──────
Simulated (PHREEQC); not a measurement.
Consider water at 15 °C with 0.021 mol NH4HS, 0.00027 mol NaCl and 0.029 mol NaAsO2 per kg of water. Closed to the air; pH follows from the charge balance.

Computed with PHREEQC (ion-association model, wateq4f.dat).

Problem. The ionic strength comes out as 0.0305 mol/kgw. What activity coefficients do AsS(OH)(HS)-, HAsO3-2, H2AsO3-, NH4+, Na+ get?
──────

Line by line, retype all of the records exactly.

### TASK OUTPUT
Simulated (PHREEQC); not a measurement.
Consider water at 15 °C with 0.021 mol NH4HS, 0.00027 mol NaCl and 0.029 mol NaAsO2 per kg of water. Closed to the air; pH follows from the charge balance.

Computed with PHREEQC (ion-association model, wateq4f.dat).

Problem. The ionic strength comes out as 0.0305 mol/kgw. What activity coefficients do AsS(OH)(HS)-, HAsO3-2, H2AsO3-, NH4+, Na+ get?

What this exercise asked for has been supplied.